╭─ Material supplied

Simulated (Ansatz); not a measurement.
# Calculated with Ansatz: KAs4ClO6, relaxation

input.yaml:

╰─

## Exercise
Retype each entry exactly.

## Task response
Simulated (Ansatz); not a measurement.
# Calculated with Ansatz: KAs4ClO6, relaxation

input.yaml:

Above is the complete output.